### Activity
Print the data exactly, leaving nothing out.

··· Information shown

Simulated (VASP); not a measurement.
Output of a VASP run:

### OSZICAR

······

### Exercise solution
Simulated (VASP); not a measurement.
Output of a VASP run:

### OSZICAR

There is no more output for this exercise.